*Brief:*
Nothing outside the range below should be printed. Output exactly the lines from the line with "This is the" to the line with "Question: Describe the spin arrangement.", both included.

★ ★ ★
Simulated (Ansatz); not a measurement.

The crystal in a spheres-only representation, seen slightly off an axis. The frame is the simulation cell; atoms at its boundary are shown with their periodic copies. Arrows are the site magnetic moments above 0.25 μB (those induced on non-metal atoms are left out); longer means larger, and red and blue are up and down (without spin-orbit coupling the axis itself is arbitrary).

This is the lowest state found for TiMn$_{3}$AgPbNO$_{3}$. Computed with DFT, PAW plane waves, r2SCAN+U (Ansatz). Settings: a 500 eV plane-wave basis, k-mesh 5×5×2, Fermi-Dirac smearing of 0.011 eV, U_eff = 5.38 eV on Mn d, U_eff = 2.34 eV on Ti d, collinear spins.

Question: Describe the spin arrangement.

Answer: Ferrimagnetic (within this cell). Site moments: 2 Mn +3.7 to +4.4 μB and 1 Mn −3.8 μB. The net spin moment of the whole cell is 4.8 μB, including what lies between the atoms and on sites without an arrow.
★ ★ ★

*Task solution:*
This is the lowest state found for TiMn$_{3}$AgPbNO$_{3}$. Computed with DFT, PAW plane waves, r2SCAN+U (Ansatz). Settings: a 500 eV plane-wave basis, k-mesh 5×5×2, Fermi-Dirac smearing of 0.011 eV, U_eff = 5.38 eV on Mn d, U_eff = 2.34 eV on Ti d, collinear spins.

Question: Describe the spin arrangement.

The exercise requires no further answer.